#### EXERCISE
The entries below must be transcribed exactly. Leave nothing out.

◇ ◇ ◇ ◇ ◇
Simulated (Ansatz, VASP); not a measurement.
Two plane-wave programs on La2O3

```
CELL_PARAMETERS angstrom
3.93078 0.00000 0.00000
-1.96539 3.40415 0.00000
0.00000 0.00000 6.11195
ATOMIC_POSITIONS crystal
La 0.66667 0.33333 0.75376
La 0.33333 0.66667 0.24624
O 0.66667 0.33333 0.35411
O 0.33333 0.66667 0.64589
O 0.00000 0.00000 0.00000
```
◇ ◇ ◇ ◇ ◇

#### TASK SOLUTION
Simulated (Ansatz, VASP); not a measurement.
Two plane-wave programs on La2O3

```
CELL_PARAMETERS angstrom
3.93078 0.00000 0.00000
-1.96539 3.40415 0.00000
0.00000 0.00000 6.11195
ATOMIC_POSITIONS crystal
La 0.66667 0.33333 0.75376
La 0.33333 0.66667 0.24624
O 0.66667 0.33333 0.35411
O 0.33333 0.66667 0.64589
O 0.00000 0.00000 0.00000
```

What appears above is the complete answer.